········
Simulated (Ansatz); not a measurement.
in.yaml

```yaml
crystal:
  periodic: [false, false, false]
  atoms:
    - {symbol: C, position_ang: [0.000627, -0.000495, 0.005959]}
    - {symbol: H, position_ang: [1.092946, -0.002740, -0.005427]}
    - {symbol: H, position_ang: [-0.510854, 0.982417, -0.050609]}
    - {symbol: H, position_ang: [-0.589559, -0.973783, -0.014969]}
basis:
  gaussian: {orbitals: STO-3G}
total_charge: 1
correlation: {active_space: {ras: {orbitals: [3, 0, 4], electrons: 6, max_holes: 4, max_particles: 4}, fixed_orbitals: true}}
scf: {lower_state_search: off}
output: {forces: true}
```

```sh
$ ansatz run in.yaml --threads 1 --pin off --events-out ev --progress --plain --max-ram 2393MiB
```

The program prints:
········

> **WORK TASK**
Each record must be output word for word.

> **SOLUTION**
Simulated (Ansatz); not a measurement.
in.yaml

```yaml
crystal:
  periodic: [false, false, false]
  atoms:
    - {symbol: C, position_ang: [0.000627, -0.000495, 0.005959]}
    - {symbol: H, position_ang: [1.092946, -0.002740, -0.005427]}
    - {symbol: H, position_ang: [-0.510854, 0.982417, -0.050609]}
    - {symbol: H, position_ang: [-0.589559, -0.973783, -0.014969]}
basis:
  gaussian: {orbitals: STO-3G}
total_charge: 1
correlation: {active_space: {ras: {orbitals: [3, 0, 4], electrons: 6, max_holes: 4, max_particles: 4}, fixed_orbitals: true}}
scf: {lower_state_search: off}
output: {forces: true}
```

```sh
$ ansatz run in.yaml --threads 1 --pin off --events-out ev --progress --plain --max-ram 2393MiB
```

The program prints:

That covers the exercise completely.